##### MATERIAL SHOWN #####

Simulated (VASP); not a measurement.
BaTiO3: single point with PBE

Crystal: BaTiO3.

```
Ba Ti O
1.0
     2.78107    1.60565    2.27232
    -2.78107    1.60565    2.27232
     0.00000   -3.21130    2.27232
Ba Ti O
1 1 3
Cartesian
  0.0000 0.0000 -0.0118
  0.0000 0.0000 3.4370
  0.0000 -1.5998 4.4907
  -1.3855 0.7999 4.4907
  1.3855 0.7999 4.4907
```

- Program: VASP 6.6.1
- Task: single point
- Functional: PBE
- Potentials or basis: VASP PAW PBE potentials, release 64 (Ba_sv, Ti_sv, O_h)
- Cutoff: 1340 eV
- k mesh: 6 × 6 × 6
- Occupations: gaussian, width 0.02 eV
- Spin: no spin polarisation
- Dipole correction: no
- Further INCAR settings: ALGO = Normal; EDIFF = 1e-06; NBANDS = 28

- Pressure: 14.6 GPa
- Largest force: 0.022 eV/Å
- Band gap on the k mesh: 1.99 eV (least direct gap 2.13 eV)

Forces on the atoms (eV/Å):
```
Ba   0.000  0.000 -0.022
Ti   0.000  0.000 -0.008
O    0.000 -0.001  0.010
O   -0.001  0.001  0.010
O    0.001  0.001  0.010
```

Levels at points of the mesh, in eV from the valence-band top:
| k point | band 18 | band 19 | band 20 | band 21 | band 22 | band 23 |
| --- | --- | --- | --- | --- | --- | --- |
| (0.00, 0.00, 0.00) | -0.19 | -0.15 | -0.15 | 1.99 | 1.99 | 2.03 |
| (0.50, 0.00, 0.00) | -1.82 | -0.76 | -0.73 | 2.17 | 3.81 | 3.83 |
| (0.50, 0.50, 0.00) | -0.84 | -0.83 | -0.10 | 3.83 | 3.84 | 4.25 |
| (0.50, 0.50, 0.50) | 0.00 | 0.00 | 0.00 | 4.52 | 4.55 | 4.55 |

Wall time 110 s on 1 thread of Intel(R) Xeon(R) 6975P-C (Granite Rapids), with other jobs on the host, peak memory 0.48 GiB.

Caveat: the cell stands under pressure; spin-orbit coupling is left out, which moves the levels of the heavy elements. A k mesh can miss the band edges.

#####

**WORK ORDER:** Each line from the first line of the entries up to and including the line containing "3.81 | 3.83 |" should be transcribed exactly, with all other lines left out.

**TASK RESPONSE:**
Simulated (VASP); not a measurement.
BaTiO3: single point with PBE

Crystal: BaTiO3.

```
Ba Ti O
1.0
     2.78107    1.60565    2.27232
    -2.78107    1.60565    2.27232
     0.00000   -3.21130    2.27232
Ba Ti O
1 1 3
Cartesian
  0.0000 0.0000 -0.0118
  0.0000 0.0000 3.4370
  0.0000 -1.5998 4.4907
  -1.3855 0.7999 4.4907
  1.3855 0.7999 4.4907
```

- Program: VASP 6.6.1
- Task: single point
- Functional: PBE
- Potentials or basis: VASP PAW PBE potentials, release 64 (Ba_sv, Ti_sv, O_h)
- Cutoff: 1340 eV
- k mesh: 6 × 6 × 6
- Occupations: gaussian, width 0.02 eV
- Spin: no spin polarisation
- Dipole correction: no
- Further INCAR settings: ALGO = Normal; EDIFF = 1e-06; NBANDS = 28

- Pressure: 14.6 GPa
- Largest force: 0.022 eV/Å
- Band gap on the k mesh: 1.99 eV (least direct gap 2.13 eV)

Forces on the atoms (eV/Å):
```
Ba   0.000  0.000 -0.022
Ti   0.000  0.000 -0.008
O    0.000 -0.001  0.010
O   -0.001  0.001  0.010
O    0.001  0.001  0.010
```

Levels at points of the mesh, in eV from the valence-band top:
| k point | band 18 | band 19 | band 20 | band 21 | band 22 | band 23 |
| --- | --- | --- | --- | --- | --- | --- |
| (0.00, 0.00, 0.00) | -0.19 | -0.15 | -0.15 | 1.99 | 1.99 | 2.03 |
| (0.50, 0.00, 0.00) | -1.82 | -0.76 | -0.73 | 2.17 | 3.81 | 3.83 |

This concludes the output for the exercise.